### [WORK ITEM]
Only the lines below starting at the one that contains "PBE: smearing of" and ending at the one that contains "A mesh marked" are to be reproduced, exactly and with both ends kept.

### [DATA EXTRACTS]
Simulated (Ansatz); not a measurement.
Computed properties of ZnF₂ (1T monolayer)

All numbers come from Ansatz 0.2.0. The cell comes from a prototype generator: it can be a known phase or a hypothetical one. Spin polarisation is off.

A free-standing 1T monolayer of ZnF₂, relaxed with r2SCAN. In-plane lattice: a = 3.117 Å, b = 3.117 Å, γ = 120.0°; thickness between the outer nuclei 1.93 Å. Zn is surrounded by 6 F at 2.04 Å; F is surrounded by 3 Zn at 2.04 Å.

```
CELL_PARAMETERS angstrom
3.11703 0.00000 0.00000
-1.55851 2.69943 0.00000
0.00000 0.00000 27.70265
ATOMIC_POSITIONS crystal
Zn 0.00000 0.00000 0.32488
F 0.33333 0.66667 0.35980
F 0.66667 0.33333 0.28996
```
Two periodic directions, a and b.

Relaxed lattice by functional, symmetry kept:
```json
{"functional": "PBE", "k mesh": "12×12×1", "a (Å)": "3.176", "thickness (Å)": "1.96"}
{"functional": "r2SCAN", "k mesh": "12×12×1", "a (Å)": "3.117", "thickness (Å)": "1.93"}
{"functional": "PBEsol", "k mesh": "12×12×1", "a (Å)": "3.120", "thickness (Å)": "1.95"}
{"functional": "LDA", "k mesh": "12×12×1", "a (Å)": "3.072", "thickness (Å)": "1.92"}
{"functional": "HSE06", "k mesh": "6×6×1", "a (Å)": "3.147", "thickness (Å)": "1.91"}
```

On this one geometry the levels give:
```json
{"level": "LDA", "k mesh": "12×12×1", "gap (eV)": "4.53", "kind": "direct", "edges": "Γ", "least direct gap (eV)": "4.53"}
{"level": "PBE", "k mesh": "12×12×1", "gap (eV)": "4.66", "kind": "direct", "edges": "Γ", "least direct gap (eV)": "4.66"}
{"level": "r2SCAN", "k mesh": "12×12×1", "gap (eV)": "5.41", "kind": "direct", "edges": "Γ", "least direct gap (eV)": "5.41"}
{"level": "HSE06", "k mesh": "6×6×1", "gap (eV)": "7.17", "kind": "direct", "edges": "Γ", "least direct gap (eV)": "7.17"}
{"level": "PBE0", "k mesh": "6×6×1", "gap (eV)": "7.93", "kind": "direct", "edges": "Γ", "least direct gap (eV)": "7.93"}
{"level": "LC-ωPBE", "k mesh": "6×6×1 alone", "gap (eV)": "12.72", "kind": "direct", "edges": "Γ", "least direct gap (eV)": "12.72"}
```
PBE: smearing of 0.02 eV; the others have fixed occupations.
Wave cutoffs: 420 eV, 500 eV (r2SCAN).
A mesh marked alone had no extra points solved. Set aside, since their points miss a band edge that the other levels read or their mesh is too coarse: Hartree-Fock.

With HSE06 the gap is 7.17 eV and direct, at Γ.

### [EXERCISE OUTPUT]
PBE: smearing of 0.02 eV; the others have fixed occupations.
Wave cutoffs: 420 eV, 500 eV (r2SCAN).
A mesh marked alone had no extra points solved. Set aside, since their points miss a band edge that the other levels read or their mesh is too coarse: Hartree-Fock.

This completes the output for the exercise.